# WORK ORDER:
When you reach the line in the listing below that contains "# SF₄: constrained", begin returning lines exactly as written, and stop after the line that contains "0.09 | 0.00000500 | 69 |". Return no other lines.

........

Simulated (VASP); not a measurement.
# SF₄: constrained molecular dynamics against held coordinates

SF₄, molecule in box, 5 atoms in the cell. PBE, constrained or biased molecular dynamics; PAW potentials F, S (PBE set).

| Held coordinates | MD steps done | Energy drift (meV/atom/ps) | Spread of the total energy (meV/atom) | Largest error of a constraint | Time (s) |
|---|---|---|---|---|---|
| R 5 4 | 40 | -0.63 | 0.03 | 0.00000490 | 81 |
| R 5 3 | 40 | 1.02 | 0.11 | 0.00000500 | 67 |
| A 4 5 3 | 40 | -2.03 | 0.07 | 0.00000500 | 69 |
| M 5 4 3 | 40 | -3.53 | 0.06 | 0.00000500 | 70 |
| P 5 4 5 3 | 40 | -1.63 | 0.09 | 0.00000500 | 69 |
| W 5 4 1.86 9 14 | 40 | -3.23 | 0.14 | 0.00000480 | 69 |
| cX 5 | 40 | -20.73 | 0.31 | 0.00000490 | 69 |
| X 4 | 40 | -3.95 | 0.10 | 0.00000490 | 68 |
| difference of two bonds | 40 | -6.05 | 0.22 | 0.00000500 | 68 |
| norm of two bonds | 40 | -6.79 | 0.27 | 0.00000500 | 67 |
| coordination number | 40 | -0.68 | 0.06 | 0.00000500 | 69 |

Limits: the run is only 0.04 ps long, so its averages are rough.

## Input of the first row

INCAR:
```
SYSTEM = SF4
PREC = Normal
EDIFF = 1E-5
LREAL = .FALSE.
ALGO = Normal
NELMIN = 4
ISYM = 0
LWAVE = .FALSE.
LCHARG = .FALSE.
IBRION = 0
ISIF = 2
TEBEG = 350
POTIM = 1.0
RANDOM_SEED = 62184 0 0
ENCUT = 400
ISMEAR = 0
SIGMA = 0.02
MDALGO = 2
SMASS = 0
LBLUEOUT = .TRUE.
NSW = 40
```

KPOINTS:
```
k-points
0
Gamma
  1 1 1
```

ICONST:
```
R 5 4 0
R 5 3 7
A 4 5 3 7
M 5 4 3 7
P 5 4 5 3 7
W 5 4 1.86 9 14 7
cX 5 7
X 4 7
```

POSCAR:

........

# TASK ANSWER:
# SF₄: constrained molecular dynamics against held coordinates

SF₄, molecule in box, 5 atoms in the cell. PBE, constrained or biased molecular dynamics; PAW potentials F, S (PBE set).

| Held coordinates | MD steps done | Energy drift (meV/atom/ps) | Spread of the total energy (meV/atom) | Largest error of a constraint | Time (s) |
|---|---|---|---|---|---|
| R 5 4 | 40 | -0.63 | 0.03 | 0.00000490 | 81 |
| R 5 3 | 40 | 1.02 | 0.11 | 0.00000500 | 67 |
| A 4 5 3 | 40 | -2.03 | 0.07 | 0.00000500 | 69 |
| M 5 4 3 | 40 | -3.53 | 0.06 | 0.00000500 | 70 |
| P 5 4 5 3 | 40 | -1.63 | 0.09 | 0.00000500 | 69 |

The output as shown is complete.